**EXTRACTED INFORMATION:**
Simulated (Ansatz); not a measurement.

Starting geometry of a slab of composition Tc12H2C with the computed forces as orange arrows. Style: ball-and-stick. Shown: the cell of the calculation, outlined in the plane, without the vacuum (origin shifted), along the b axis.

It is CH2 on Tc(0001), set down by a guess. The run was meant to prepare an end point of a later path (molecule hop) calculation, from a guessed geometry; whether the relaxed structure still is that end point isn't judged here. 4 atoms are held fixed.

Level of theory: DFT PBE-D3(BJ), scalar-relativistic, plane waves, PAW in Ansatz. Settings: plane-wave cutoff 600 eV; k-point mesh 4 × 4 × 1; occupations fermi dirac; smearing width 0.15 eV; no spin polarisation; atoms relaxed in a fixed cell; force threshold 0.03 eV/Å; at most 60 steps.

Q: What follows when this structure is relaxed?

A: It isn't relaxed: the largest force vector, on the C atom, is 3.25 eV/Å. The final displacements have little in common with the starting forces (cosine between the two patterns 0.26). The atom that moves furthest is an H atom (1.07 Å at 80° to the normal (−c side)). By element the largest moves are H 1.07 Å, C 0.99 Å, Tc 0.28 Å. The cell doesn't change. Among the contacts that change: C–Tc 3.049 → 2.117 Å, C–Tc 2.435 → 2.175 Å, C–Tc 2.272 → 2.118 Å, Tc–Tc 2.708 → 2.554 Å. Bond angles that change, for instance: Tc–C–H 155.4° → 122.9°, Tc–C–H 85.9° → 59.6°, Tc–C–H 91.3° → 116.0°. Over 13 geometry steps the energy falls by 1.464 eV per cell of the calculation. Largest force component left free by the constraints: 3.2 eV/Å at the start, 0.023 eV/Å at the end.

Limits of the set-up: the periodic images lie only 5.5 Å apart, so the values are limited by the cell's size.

**ACTIVITY:** Return the entries above unchanged, starting at the first line and stopping after the line with "A: It isn't".

**WRITTEN RESPONSE:**
Simulated (Ansatz); not a measurement.

Starting geometry of a slab of composition Tc12H2C with the computed forces as orange arrows. Style: ball-and-stick. Shown: the cell of the calculation, outlined in the plane, without the vacuum (origin shifted), along the b axis.

It is CH2 on Tc(0001), set down by a guess. The run was meant to prepare an end point of a later path (molecule hop) calculation, from a guessed geometry; whether the relaxed structure still is that end point isn't judged here. 4 atoms are held fixed.

Level of theory: DFT PBE-D3(BJ), scalar-relativistic, plane waves, PAW in Ansatz. Settings: plane-wave cutoff 600 eV; k-point mesh 4 × 4 × 1; occupations fermi dirac; smearing width 0.15 eV; no spin polarisation; atoms relaxed in a fixed cell; force threshold 0.03 eV/Å; at most 60 steps.

Q: What follows when this structure is relaxed?

A: It isn't relaxed: the largest force vector, on the C atom, is 3.25 eV/Å. The final displacements have little in common with the starting forces (cosine between the two patterns 0.26). The atom that moves furthest is an H atom (1.07 Å at 80° to the normal (−c side)). By element the largest moves are H 1.07 Å, C 0.99 Å, Tc 0.28 Å. The cell doesn't change. Among the contacts that change: C–Tc 3.049 → 2.117 Å, C–Tc 2.435 → 2.175 Å, C–Tc 2.272 → 2.118 Å, Tc–Tc 2.708 → 2.554 Å. Bond angles that change, for instance: Tc–C–H 155.4° → 122.9°, Tc–C–H 85.9° → 59.6°, Tc–C–H 91.3° → 116.0°. Over 13 geometry steps the energy falls by 1.464 eV per cell of the calculation. Largest force component left free by the constraints: 3.2 eV/Å at the start, 0.023 eV/Å at the end.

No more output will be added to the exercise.